Data records
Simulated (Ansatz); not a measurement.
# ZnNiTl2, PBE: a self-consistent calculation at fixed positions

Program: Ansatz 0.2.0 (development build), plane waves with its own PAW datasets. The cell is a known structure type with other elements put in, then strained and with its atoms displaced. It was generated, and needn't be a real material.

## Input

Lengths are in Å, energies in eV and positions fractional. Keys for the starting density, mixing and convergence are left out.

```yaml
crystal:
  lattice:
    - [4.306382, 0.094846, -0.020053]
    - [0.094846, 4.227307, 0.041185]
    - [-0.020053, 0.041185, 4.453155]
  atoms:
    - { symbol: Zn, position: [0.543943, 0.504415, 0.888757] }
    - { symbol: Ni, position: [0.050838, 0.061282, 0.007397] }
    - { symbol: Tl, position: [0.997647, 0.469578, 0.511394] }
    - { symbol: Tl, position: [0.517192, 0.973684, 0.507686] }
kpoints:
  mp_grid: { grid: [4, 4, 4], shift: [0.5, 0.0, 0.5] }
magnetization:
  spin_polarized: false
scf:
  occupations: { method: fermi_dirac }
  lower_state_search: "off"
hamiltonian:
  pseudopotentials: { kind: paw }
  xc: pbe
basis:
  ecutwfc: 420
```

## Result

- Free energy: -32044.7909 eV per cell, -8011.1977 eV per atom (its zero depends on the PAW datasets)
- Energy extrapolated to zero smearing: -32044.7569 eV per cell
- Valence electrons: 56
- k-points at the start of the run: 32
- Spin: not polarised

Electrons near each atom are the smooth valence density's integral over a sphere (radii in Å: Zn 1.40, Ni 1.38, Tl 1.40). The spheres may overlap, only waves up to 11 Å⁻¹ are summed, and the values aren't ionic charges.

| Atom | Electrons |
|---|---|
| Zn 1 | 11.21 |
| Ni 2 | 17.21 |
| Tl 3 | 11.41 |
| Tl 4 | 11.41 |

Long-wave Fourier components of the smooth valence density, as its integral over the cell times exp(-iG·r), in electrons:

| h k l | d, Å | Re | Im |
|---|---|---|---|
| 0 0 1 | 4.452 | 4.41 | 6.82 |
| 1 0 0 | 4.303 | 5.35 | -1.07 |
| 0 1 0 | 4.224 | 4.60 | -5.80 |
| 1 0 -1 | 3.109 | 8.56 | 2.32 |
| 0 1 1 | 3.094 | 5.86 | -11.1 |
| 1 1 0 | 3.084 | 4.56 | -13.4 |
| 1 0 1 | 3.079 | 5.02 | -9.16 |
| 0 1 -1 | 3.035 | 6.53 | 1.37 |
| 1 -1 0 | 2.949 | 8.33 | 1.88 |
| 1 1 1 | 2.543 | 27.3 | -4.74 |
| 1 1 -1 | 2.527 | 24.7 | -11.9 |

Requirement
Restate the listing word for word, but only from its first line through the line with "- Free energy: -32044.7909", keeping both end lines.

Response box
Simulated (Ansatz); not a measurement.
# ZnNiTl2, PBE: a self-consistent calculation at fixed positions

Program: Ansatz 0.2.0 (development build), plane waves with its own PAW datasets. The cell is a known structure type with other elements put in, then strained and with its atoms displaced. It was generated, and needn't be a real material.

## Input

Lengths are in Å, energies in eV and positions fractional. Keys for the starting density, mixing and convergence are left out.

```yaml
crystal:
  lattice:
    - [4.306382, 0.094846, -0.020053]
    - [0.094846, 4.227307, 0.041185]
    - [-0.020053, 0.041185, 4.453155]
  atoms:
    - { symbol: Zn, position: [0.543943, 0.504415, 0.888757] }
    - { symbol: Ni, position: [0.050838, 0.061282, 0.007397] }
    - { symbol: Tl, position: [0.997647, 0.469578, 0.511394] }
    - { symbol: Tl, position: [0.517192, 0.973684, 0.507686] }
kpoints:
  mp_grid: { grid: [4, 4, 4], shift: [0.5, 0.0, 0.5] }
magnetization:
  spin_polarized: false
scf:
  occupations: { method: fermi_dirac }
  lower_state_search: "off"
hamiltonian:
  pseudopotentials: { kind: paw }
  xc: pbe
basis:
  ecutwfc: 420
```

## Result

- Free energy: -32044.7909 eV per cell, -8011.1977 eV per atom (its zero depends on the PAW datasets)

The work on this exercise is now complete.